########################################

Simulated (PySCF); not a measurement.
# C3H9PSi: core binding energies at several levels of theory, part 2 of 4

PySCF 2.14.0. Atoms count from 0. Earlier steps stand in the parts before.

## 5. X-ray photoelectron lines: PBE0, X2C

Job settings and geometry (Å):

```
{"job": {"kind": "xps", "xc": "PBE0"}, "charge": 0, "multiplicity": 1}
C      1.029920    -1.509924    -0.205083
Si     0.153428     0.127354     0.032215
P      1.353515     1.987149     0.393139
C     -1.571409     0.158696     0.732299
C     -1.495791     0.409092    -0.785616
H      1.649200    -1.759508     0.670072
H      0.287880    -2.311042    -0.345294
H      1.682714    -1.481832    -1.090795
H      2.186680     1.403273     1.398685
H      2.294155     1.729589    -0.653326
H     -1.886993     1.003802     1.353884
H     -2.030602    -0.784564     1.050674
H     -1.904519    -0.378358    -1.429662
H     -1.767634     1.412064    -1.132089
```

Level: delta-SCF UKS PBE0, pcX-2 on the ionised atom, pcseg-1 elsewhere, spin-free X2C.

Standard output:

########################################

REQUIREMENT —
For this exercise, set down the entire listing above exactly as given.

WORKED SOLUTION —
Simulated (PySCF); not a measurement.
# C3H9PSi: core binding energies at several levels of theory, part 2 of 4

PySCF 2.14.0. Atoms count from 0. Earlier steps stand in the parts before.

## 5. X-ray photoelectron lines: PBE0, X2C

Job settings and geometry (Å):

```
{"job": {"kind": "xps", "xc": "PBE0"}, "charge": 0, "multiplicity": 1}
C      1.029920    -1.509924    -0.205083
Si     0.153428     0.127354     0.032215
P      1.353515     1.987149     0.393139
C     -1.571409     0.158696     0.732299
C     -1.495791     0.409092    -0.785616
H      1.649200    -1.759508     0.670072
H      0.287880    -2.311042    -0.345294
H      1.682714    -1.481832    -1.090795
H      2.186680     1.403273     1.398685
H      2.294155     1.729589    -0.653326
H     -1.886993     1.003802     1.353884
H     -2.030602    -0.784564     1.050674
H     -1.904519    -0.378358    -1.429662
H     -1.767634     1.412064    -1.132089
```

Level: delta-SCF UKS PBE0, pcX-2 on the ionised atom, pcseg-1 elsewhere, spin-free X2C.

Standard output:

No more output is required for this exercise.